_Exercise_
Down to the last character, repeat the entries beneath this task.

_Supplied entries_
+---+

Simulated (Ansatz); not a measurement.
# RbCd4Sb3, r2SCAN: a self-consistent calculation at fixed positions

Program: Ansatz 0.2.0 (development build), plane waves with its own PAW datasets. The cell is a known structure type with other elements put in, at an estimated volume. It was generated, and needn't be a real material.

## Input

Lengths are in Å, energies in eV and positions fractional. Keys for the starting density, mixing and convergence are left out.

+---+

_Answer area_
Simulated (Ansatz); not a measurement.
# RbCd4Sb3, r2SCAN: a self-consistent calculation at fixed positions

Program: Ansatz 0.2.0 (development build), plane waves with its own PAW datasets. The cell is a known structure type with other elements put in, at an estimated volume. It was generated, and needn't be a real material.

## Input

Lengths are in Å, energies in eV and positions fractional. Keys for the starting density, mixing and convergence are left out.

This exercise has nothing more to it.